__Record extracts__
________

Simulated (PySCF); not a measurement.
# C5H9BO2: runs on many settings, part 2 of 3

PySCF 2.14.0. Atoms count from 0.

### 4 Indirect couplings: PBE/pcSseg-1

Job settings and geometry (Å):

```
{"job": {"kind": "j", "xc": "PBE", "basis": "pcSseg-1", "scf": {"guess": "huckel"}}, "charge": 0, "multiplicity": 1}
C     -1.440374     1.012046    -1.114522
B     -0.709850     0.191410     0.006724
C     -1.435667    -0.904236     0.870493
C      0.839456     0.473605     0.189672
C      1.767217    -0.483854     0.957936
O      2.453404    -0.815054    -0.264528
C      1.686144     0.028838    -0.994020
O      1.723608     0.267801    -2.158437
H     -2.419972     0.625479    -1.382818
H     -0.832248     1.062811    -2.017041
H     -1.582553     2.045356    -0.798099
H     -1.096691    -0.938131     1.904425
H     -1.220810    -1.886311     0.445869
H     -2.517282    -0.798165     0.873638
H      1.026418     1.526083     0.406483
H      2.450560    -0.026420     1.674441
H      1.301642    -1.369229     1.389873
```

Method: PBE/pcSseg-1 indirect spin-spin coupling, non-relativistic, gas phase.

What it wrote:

________

__Work task__
If a line falls between the first line of the data above and the line holding "Method: PBE/pcSseg-1 indirect", inclusive, retype it exactly; retype no other line.

__Solution__
Simulated (PySCF); not a measurement.
# C5H9BO2: runs on many settings, part 2 of 3

PySCF 2.14.0. Atoms count from 0.

### 4 Indirect couplings: PBE/pcSseg-1

Job settings and geometry (Å):

```
{"job": {"kind": "j", "xc": "PBE", "basis": "pcSseg-1", "scf": {"guess": "huckel"}}, "charge": 0, "multiplicity": 1}
C     -1.440374     1.012046    -1.114522
B     -0.709850     0.191410     0.006724
C     -1.435667    -0.904236     0.870493
C      0.839456     0.473605     0.189672
C      1.767217    -0.483854     0.957936
O      2.453404    -0.815054    -0.264528
C      1.686144     0.028838    -0.994020
O      1.723608     0.267801    -2.158437
H     -2.419972     0.625479    -1.382818
H     -0.832248     1.062811    -2.017041
H     -1.582553     2.045356    -0.798099
H     -1.096691    -0.938131     1.904425
H     -1.220810    -1.886311     0.445869
H     -2.517282    -0.798165     0.873638
H      1.026418     1.526083     0.406483
H      2.450560    -0.026420     1.674441
H      1.301642    -1.369229     1.389873
```

Method: PBE/pcSseg-1 indirect spin-spin coupling, non-relativistic, gas phase.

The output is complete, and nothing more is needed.